• [Supplied records]:
--- START ---

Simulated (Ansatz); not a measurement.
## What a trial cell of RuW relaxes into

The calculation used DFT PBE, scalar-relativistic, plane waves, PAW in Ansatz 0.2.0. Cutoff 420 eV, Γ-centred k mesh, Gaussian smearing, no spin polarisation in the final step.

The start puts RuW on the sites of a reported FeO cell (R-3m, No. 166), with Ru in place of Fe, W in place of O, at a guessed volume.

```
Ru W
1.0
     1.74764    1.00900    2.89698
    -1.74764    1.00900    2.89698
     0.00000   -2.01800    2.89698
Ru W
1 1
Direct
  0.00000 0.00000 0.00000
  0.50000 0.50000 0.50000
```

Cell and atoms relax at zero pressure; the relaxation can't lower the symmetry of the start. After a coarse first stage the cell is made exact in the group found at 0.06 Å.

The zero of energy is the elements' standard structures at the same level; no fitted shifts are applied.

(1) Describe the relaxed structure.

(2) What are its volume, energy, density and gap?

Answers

--- END ---

• [Work order]:
Restate the listing in full, preserving every word.

• [Response area]:
Simulated (Ansatz); not a measurement.
## What a trial cell of RuW relaxes into

The calculation used DFT PBE, scalar-relativistic, plane waves, PAW in Ansatz 0.2.0. Cutoff 420 eV, Γ-centred k mesh, Gaussian smearing, no spin polarisation in the final step.

The start puts RuW on the sites of a reported FeO cell (R-3m, No. 166), with Ru in place of Fe, W in place of O, at a guessed volume.

```
Ru W
1.0
     1.74764    1.00900    2.89698
    -1.74764    1.00900    2.89698
     0.00000   -2.01800    2.89698
Ru W
1 1
Direct
  0.00000 0.00000 0.00000
  0.50000 0.50000 0.50000
```

Cell and atoms relax at zero pressure; the relaxation can't lower the symmetry of the start. After a coarse first stage the cell is made exact in the group found at 0.06 Å.

The zero of energy is the elements' standard structures at the same level; no fitted shifts are applied.

(1) Describe the relaxed structure.

(2) What are its volume, energy, density and gap?

Answers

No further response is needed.